::::
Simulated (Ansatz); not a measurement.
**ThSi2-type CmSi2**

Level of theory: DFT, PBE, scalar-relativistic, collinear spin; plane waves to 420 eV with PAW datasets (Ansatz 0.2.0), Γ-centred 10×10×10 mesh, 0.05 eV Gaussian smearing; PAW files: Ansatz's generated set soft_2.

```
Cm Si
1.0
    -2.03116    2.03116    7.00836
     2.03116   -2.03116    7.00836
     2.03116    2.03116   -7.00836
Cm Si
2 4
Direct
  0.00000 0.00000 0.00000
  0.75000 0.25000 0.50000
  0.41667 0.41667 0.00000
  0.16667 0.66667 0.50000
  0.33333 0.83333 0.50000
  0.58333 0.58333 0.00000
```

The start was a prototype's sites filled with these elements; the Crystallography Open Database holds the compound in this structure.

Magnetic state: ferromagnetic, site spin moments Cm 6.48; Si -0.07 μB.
::::

**Assigned task**
Please return all of the entries shown above, exactly as they stand.

**Written response**
Simulated (Ansatz); not a measurement.
**ThSi2-type CmSi2**

Level of theory: DFT, PBE, scalar-relativistic, collinear spin; plane waves to 420 eV with PAW datasets (Ansatz 0.2.0), Γ-centred 10×10×10 mesh, 0.05 eV Gaussian smearing; PAW files: Ansatz's generated set soft_2.

```
Cm Si
1.0
    -2.03116    2.03116    7.00836
     2.03116   -2.03116    7.00836
     2.03116    2.03116   -7.00836
Cm Si
2 4
Direct
  0.00000 0.00000 0.00000
  0.75000 0.25000 0.50000
  0.41667 0.41667 0.00000
  0.16667 0.66667 0.50000
  0.33333 0.83333 0.50000
  0.58333 0.58333 0.00000
```

The start was a prototype's sites filled with these elements; the Crystallography Open Database holds the compound in this structure.

Magnetic state: ferromagnetic, site spin moments Cm 6.48; Si -0.07 μB.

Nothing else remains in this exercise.